WORK TASK
Reproduce the records below exactly, but only between the lines holding "The cell is" and "An axis of threefold", inclusive.

ENTRIES SUPPLIED
---*---
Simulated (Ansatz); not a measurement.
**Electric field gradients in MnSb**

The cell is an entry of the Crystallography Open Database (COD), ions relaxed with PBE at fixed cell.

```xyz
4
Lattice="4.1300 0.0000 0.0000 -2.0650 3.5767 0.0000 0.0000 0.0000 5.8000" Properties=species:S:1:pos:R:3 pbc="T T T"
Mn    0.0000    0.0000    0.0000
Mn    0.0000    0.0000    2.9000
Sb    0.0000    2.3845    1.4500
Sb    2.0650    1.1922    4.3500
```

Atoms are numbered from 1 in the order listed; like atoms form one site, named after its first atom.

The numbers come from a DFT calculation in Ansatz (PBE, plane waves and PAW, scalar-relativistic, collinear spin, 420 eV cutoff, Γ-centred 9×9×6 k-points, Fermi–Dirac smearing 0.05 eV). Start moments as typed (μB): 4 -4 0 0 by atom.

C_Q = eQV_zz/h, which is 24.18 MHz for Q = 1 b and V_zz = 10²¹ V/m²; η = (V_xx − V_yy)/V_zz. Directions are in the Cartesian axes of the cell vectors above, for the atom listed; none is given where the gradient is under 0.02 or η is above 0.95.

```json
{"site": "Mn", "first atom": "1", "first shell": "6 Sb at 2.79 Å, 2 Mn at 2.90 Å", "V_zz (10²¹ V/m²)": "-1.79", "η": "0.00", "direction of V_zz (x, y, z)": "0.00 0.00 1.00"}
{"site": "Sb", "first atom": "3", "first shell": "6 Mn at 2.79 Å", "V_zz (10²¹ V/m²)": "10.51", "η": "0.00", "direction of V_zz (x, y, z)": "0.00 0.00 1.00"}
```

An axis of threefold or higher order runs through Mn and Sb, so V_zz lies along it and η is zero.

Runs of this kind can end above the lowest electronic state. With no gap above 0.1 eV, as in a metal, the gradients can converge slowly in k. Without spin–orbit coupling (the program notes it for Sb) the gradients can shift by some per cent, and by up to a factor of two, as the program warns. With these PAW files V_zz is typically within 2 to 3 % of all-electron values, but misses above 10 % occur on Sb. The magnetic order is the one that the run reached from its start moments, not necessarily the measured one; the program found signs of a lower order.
---*---

ANSWER SPACE
The cell is an entry of the Crystallography Open Database (COD), ions relaxed with PBE at fixed cell.

```xyz
4
Lattice="4.1300 0.0000 0.0000 -2.0650 3.5767 0.0000 0.0000 0.0000 5.8000" Properties=species:S:1:pos:R:3 pbc="T T T"
Mn    0.0000    0.0000    0.0000
Mn    0.0000    0.0000    2.9000
Sb    0.0000    2.3845    1.4500
Sb    2.0650    1.1922    4.3500
```

Atoms are numbered from 1 in the order listed; like atoms form one site, named after its first atom.

The numbers come from a DFT calculation in Ansatz (PBE, plane waves and PAW, scalar-relativistic, collinear spin, 420 eV cutoff, Γ-centred 9×9×6 k-points, Fermi–Dirac smearing 0.05 eV). Start moments as typed (μB): 4 -4 0 0 by atom.

C_Q = eQV_zz/h, which is 24.18 MHz for Q = 1 b and V_zz = 10²¹ V/m²; η = (V_xx − V_yy)/V_zz. Directions are in the Cartesian axes of the cell vectors above, for the atom listed; none is given where the gradient is under 0.02 or η is above 0.95.

```json
{"site": "Mn", "first atom": "1", "first shell": "6 Sb at 2.79 Å, 2 Mn at 2.90 Å", "V_zz (10²¹ V/m²)": "-1.79", "η": "0.00", "direction of V_zz (x, y, z)": "0.00 0.00 1.00"}
{"site": "Sb", "first atom": "3", "first shell": "6 Mn at 2.79 Å", "V_zz (10²¹ V/m²)": "10.51", "η": "0.00", "direction of V_zz (x, y, z)": "0.00 0.00 1.00"}
```

An axis of threefold or higher order runs through Mn and Sb, so V_zz lies along it and η is zero.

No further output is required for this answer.